Segment Start: DATA EXTRACTS

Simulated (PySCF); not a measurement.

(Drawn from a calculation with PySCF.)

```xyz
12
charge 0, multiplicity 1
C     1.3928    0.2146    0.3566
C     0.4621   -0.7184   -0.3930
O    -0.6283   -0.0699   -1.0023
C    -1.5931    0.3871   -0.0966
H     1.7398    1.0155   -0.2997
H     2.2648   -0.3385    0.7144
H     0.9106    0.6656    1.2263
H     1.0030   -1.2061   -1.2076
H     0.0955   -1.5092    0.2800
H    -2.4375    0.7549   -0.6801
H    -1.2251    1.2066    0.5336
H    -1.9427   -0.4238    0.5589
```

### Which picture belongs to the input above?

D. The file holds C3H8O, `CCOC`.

Segment End: DATA EXTRACTS

TASK ITEM ->
Character for character, reproduce all of the lines above.

EXERCISE SOLUTION ->
Simulated (PySCF); not a measurement.

(Drawn from a calculation with PySCF.)

```xyz
12
charge 0, multiplicity 1
C     1.3928    0.2146    0.3566
C     0.4621   -0.7184   -0.3930
O    -0.6283   -0.0699   -1.0023
C    -1.5931    0.3871   -0.0966
H     1.7398    1.0155   -0.2997
H     2.2648   -0.3385    0.7144
H     0.9106    0.6656    1.2263
H     1.0030   -1.2061   -1.2076
H     0.0955   -1.5092    0.2800
H    -2.4375    0.7549   -0.6801
H    -1.2251    1.2066    0.5336
H    -1.9427   -0.4238    0.5589
```

### Which picture belongs to the input above?

D. The file holds C3H8O, `CCOC`.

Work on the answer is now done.